Write out again, exactly, the lines of the listing below from the first one through the one that contains "Level: BLYP/6-31++G** indirect", and no other lines.

---- RECORD EXCERPTS

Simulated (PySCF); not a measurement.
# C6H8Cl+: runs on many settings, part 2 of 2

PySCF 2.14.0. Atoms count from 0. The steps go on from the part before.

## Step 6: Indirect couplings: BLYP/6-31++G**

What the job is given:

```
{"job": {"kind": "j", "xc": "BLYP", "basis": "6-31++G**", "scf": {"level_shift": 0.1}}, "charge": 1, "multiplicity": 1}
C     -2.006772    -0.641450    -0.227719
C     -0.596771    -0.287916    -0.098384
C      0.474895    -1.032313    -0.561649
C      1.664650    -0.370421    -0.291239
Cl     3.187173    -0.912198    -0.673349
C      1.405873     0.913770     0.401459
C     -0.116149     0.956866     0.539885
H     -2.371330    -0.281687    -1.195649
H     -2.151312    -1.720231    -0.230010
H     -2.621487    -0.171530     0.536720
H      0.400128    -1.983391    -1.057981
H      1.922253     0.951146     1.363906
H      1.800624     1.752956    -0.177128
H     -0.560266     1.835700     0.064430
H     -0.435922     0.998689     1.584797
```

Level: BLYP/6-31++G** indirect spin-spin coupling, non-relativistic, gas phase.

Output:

--------

WRITTEN REPLY
Simulated (PySCF); not a measurement.
# C6H8Cl+: runs on many settings, part 2 of 2

PySCF 2.14.0. Atoms count from 0. The steps go on from the part before.

## Step 6: Indirect couplings: BLYP/6-31++G**

What the job is given:

```
{"job": {"kind": "j", "xc": "BLYP", "basis": "6-31++G**", "scf": {"level_shift": 0.1}}, "charge": 1, "multiplicity": 1}
C     -2.006772    -0.641450    -0.227719
C     -0.596771    -0.287916    -0.098384
C      0.474895    -1.032313    -0.561649
C      1.664650    -0.370421    -0.291239
Cl     3.187173    -0.912198    -0.673349
C      1.405873     0.913770     0.401459
C     -0.116149     0.956866     0.539885
H     -2.371330    -0.281687    -1.195649
H     -2.151312    -1.720231    -0.230010
H     -2.621487    -0.171530     0.536720
H      0.400128    -1.983391    -1.057981
H      1.922253     0.951146     1.363906
H      1.800624     1.752956    -0.177128
H     -0.560266     1.835700     0.064430
H     -0.435922     0.998689     1.584797
```

Level: BLYP/6-31++G** indirect spin-spin coupling, non-relativistic, gas phase.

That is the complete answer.